RECORD EXCERPTS below:
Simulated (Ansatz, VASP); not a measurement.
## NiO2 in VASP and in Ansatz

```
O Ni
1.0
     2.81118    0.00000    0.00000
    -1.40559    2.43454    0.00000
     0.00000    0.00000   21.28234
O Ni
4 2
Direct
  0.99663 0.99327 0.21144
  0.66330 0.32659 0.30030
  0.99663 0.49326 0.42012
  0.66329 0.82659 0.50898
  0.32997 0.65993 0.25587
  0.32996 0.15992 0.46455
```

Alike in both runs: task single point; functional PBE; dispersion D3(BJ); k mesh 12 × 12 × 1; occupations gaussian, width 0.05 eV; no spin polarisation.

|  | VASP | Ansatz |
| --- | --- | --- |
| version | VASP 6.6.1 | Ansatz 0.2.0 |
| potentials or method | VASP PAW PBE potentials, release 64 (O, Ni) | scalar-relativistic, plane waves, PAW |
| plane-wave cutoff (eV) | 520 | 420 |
End of RECORD EXCERPTS.

> _ACTIVITY_
The material must be repeated in full, with every line exact.

> _SOLUTION_
Simulated (Ansatz, VASP); not a measurement.
## NiO2 in VASP and in Ansatz

```
O Ni
1.0
     2.81118    0.00000    0.00000
    -1.40559    2.43454    0.00000
     0.00000    0.00000   21.28234
O Ni
4 2
Direct
  0.99663 0.99327 0.21144
  0.66330 0.32659 0.30030
  0.99663 0.49326 0.42012
  0.66329 0.82659 0.50898
  0.32997 0.65993 0.25587
  0.32996 0.15992 0.46455
```

Alike in both runs: task single point; functional PBE; dispersion D3(BJ); k mesh 12 × 12 × 1; occupations gaussian, width 0.05 eV; no spin polarisation.

|  | VASP | Ansatz |
| --- | --- | --- |
| version | VASP 6.6.1 | Ansatz 0.2.0 |
| potentials or method | VASP PAW PBE potentials, release 64 (O, Ni) | scalar-relativistic, plane waves, PAW |
| plane-wave cutoff (eV) | 520 | 420 |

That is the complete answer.